Information provided →
········
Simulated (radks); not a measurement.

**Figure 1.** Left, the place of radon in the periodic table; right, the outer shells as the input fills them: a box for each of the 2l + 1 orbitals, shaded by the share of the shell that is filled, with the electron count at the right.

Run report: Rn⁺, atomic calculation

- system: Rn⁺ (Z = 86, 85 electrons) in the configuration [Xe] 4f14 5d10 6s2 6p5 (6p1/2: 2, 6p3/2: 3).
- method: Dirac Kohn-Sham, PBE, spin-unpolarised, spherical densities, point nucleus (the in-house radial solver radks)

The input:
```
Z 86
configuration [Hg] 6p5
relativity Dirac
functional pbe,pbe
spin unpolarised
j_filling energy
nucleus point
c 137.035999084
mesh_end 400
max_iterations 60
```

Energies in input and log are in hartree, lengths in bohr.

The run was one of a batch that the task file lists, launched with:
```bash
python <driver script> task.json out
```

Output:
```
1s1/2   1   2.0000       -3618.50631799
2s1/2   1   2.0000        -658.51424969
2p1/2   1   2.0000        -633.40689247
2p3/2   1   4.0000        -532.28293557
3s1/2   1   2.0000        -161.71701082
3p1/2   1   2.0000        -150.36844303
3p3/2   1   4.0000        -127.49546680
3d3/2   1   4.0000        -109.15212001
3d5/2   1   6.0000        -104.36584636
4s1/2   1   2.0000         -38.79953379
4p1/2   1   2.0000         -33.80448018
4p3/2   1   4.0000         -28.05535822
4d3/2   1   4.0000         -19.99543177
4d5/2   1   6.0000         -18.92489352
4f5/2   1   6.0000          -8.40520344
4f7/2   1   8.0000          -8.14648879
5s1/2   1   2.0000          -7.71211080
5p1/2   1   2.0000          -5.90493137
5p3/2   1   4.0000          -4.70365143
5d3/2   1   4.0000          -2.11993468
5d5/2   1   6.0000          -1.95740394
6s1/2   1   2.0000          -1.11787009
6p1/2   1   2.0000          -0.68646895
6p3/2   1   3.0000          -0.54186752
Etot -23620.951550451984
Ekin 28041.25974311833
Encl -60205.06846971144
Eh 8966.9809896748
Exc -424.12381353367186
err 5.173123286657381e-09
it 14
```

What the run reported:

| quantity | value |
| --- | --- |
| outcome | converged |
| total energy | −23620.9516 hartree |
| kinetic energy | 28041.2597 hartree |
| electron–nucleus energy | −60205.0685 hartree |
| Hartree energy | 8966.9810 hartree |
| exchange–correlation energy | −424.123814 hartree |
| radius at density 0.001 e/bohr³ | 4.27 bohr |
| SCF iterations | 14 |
········

Work instruction → Stop at the line containing "Run report: Rn⁺, atomic calculation". Please print exactly every line before it from the start of the records, plus that line itself, and nothing else.

Task output →
Simulated (radks); not a measurement.

**Figure 1.** Left, the place of radon in the periodic table; right, the outer shells as the input fills them: a box for each of the 2l + 1 orbitals, shaded by the share of the shell that is filled, with the electron count at the right.

Run report: Rn⁺, atomic calculation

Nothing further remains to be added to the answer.